(EXERCISE)
Write out again, please, the records below from the first line to the line holding "0.00 | 14.46 |", inclusive, and nothing else.

(EXTRACTED RECORDS)
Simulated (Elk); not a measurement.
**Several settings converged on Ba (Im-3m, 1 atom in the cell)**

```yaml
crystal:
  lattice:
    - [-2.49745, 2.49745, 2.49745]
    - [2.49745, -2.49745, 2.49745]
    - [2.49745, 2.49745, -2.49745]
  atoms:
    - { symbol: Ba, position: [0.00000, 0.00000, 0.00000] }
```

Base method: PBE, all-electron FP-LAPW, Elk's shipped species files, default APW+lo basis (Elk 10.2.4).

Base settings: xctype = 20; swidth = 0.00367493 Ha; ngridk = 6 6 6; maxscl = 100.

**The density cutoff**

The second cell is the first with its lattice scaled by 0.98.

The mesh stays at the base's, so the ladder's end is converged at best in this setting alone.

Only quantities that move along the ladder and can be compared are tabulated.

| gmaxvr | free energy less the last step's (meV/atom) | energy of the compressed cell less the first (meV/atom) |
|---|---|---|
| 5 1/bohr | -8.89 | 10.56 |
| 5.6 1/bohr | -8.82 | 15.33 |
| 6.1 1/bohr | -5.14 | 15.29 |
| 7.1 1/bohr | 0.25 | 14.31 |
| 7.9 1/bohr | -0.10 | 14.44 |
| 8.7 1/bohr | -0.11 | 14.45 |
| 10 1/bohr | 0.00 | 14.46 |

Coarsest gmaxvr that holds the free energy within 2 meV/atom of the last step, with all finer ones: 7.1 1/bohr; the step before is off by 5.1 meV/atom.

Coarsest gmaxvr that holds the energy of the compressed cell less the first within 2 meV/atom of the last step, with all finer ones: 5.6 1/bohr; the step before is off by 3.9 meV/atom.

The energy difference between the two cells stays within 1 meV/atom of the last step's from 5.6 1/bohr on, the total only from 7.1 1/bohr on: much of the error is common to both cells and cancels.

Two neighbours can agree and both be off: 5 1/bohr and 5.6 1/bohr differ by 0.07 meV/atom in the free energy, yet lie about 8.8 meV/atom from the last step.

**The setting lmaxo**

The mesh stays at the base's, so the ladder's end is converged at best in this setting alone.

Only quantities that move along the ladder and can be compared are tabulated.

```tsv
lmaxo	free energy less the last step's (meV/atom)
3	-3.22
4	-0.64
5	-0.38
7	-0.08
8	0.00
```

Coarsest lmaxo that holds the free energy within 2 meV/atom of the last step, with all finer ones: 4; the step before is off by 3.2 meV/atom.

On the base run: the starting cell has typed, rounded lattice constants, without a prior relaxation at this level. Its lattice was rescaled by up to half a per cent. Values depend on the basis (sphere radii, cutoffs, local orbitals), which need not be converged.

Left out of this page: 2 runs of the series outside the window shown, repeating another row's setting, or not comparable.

(TASK ANSWER)
Simulated (Elk); not a measurement.
**Several settings converged on Ba (Im-3m, 1 atom in the cell)**

```yaml
crystal:
  lattice:
    - [-2.49745, 2.49745, 2.49745]
    - [2.49745, -2.49745, 2.49745]
    - [2.49745, 2.49745, -2.49745]
  atoms:
    - { symbol: Ba, position: [0.00000, 0.00000, 0.00000] }
```

Base method: PBE, all-electron FP-LAPW, Elk's shipped species files, default APW+lo basis (Elk 10.2.4).

Base settings: xctype = 20; swidth = 0.00367493 Ha; ngridk = 6 6 6; maxscl = 100.

**The density cutoff**

The second cell is the first with its lattice scaled by 0.98.

The mesh stays at the base's, so the ladder's end is converged at best in this setting alone.

Only quantities that move along the ladder and can be compared are tabulated.

| gmaxvr | free energy less the last step's (meV/atom) | energy of the compressed cell less the first (meV/atom) |
|---|---|---|
| 5 1/bohr | -8.89 | 10.56 |
| 5.6 1/bohr | -8.82 | 15.33 |
| 6.1 1/bohr | -5.14 | 15.29 |
| 7.1 1/bohr | 0.25 | 14.31 |
| 7.9 1/bohr | -0.10 | 14.44 |
| 8.7 1/bohr | -0.11 | 14.45 |
| 10 1/bohr | 0.00 | 14.46 |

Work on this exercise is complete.